» Work item
Line by line, reproduce exactly the beginning of the listing below, ending with the line that contains "about this system?" and adding nothing.

═══

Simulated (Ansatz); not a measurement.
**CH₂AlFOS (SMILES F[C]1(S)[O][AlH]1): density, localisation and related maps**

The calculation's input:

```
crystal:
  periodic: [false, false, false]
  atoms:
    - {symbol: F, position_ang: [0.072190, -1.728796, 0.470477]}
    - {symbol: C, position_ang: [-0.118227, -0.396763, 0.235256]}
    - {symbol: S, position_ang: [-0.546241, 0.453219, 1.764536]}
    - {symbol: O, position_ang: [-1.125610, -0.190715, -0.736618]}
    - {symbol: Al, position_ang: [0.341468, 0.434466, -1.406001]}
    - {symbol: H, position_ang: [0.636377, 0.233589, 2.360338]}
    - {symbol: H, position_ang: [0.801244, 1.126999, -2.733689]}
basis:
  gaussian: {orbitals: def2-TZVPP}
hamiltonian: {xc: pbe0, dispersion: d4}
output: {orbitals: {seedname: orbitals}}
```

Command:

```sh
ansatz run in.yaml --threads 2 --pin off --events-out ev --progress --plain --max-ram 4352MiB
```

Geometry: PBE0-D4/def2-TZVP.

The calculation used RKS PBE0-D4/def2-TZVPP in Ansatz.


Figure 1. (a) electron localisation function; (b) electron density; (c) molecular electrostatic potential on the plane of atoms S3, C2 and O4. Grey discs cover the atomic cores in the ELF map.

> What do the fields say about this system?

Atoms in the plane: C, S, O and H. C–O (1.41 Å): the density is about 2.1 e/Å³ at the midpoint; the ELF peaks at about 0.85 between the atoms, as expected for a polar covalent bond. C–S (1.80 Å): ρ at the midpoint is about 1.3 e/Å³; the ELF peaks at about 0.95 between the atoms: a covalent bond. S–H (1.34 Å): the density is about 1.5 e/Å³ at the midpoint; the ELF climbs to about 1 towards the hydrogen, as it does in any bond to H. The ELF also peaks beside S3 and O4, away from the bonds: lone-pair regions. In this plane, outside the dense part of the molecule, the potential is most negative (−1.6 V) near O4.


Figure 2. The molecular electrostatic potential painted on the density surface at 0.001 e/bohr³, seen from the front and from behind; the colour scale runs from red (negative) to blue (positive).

═══

» Expected answer
Simulated (Ansatz); not a measurement.
**CH₂AlFOS (SMILES F[C]1(S)[O][AlH]1): density, localisation and related maps**

The calculation's input:

```
crystal:
  periodic: [false, false, false]
  atoms:
    - {symbol: F, position_ang: [0.072190, -1.728796, 0.470477]}
    - {symbol: C, position_ang: [-0.118227, -0.396763, 0.235256]}
    - {symbol: S, position_ang: [-0.546241, 0.453219, 1.764536]}
    - {symbol: O, position_ang: [-1.125610, -0.190715, -0.736618]}
    - {symbol: Al, position_ang: [0.341468, 0.434466, -1.406001]}
    - {symbol: H, position_ang: [0.636377, 0.233589, 2.360338]}
    - {symbol: H, position_ang: [0.801244, 1.126999, -2.733689]}
basis:
  gaussian: {orbitals: def2-TZVPP}
hamiltonian: {xc: pbe0, dispersion: d4}
output: {orbitals: {seedname: orbitals}}
```

Command:

```sh
ansatz run in.yaml --threads 2 --pin off --events-out ev --progress --plain --max-ram 4352MiB
```

Geometry: PBE0-D4/def2-TZVP.

The calculation used RKS PBE0-D4/def2-TZVPP in Ansatz.


Figure 1. (a) electron localisation function; (b) electron density; (c) molecular electrostatic potential on the plane of atoms S3, C2 and O4. Grey discs cover the atomic cores in the ELF map.

> What do the fields say about this system?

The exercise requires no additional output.